## INFORMATION
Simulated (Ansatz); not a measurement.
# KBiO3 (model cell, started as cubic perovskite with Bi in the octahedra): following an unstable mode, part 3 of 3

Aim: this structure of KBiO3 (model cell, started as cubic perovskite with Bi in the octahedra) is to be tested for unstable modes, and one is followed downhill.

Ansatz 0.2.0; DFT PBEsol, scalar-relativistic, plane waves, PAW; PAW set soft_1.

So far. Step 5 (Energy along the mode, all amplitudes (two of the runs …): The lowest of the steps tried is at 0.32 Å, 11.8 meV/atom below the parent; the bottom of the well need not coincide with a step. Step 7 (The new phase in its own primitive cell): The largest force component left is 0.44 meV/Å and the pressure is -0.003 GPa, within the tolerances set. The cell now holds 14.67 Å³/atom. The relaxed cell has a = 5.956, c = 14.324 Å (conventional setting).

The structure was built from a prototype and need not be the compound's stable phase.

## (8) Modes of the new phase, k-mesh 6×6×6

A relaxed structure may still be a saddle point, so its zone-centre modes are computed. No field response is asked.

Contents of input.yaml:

## BRIEF
Copy out every record again, letter for letter.

## EXERCISE SOLUTION
Simulated (Ansatz); not a measurement.
# KBiO3 (model cell, started as cubic perovskite with Bi in the octahedra): following an unstable mode, part 3 of 3

Aim: this structure of KBiO3 (model cell, started as cubic perovskite with Bi in the octahedra) is to be tested for unstable modes, and one is followed downhill.

Ansatz 0.2.0; DFT PBEsol, scalar-relativistic, plane waves, PAW; PAW set soft_1.

So far. Step 5 (Energy along the mode, all amplitudes (two of the runs …): The lowest of the steps tried is at 0.32 Å, 11.8 meV/atom below the parent; the bottom of the well need not coincide with a step. Step 7 (The new phase in its own primitive cell): The largest force component left is 0.44 meV/Å and the pressure is -0.003 GPa, within the tolerances set. The cell now holds 14.67 Å³/atom. The relaxed cell has a = 5.956, c = 14.324 Å (conventional setting).

The structure was built from a prototype and need not be the compound's stable phase.

## (8) Modes of the new phase, k-mesh 6×6×6

A relaxed structure may still be a saddle point, so its zone-centre modes are computed. No field response is asked.

Contents of input.yaml:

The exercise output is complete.